**ASSIGNED TASK**
This exercise calls for the listing to be set down exactly.

- - -

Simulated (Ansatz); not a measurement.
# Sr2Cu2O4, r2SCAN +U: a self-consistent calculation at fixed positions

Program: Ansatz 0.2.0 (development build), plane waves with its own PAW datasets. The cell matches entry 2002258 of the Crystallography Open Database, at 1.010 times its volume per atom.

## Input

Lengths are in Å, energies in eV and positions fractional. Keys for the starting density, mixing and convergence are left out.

- - -

**EXERCISE OUTPUT**
Simulated (Ansatz); not a measurement.
# Sr2Cu2O4, r2SCAN +U: a self-consistent calculation at fixed positions

Program: Ansatz 0.2.0 (development build), plane waves with its own PAW datasets. The cell matches entry 2002258 of the Crystallography Open Database, at 1.010 times its volume per atom.

## Input

Lengths are in Å, energies in eV and positions fractional. Keys for the starting density, mixing and convergence are left out.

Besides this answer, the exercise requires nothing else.